> _STUDY MATERIAL_
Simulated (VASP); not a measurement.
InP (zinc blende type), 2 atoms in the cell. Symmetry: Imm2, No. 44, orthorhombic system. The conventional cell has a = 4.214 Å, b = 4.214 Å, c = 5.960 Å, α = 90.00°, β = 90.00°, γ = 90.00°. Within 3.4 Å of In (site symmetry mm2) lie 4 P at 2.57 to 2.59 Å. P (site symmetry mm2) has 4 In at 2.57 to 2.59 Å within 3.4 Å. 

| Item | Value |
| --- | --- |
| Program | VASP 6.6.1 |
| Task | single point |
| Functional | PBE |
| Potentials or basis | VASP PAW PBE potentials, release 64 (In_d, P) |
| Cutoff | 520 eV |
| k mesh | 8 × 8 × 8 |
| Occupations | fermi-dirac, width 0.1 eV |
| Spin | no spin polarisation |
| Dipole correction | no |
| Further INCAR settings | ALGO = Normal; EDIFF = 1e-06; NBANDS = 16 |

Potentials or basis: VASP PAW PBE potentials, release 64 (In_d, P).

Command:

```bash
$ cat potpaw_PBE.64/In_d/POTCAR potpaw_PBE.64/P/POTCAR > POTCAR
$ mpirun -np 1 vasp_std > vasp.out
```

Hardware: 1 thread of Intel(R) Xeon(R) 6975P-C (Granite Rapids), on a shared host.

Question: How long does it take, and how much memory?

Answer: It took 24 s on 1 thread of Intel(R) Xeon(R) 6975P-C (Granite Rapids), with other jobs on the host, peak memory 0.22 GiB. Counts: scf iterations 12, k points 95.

> _REQUIRED ACTION_
Above are the entries. Output exactly the lines beginning with the line that has "spin polarisation |" and ending with the line that has "Question: How long".

> _EXERCISE OUTPUT_
| Spin | no spin polarisation |
| Dipole correction | no |
| Further INCAR settings | ALGO = Normal; EDIFF = 1e-06; NBANDS = 16 |

Potentials or basis: VASP PAW PBE potentials, release 64 (In_d, P).

Command:

```bash
$ cat potpaw_PBE.64/In_d/POTCAR potpaw_PBE.64/P/POTCAR > POTCAR
$ mpirun -np 1 vasp_std > vasp.out
```

Hardware: 1 thread of Intel(R) Xeon(R) 6975P-C (Granite Rapids), on a shared host.

Question: How long does it take, and how much memory?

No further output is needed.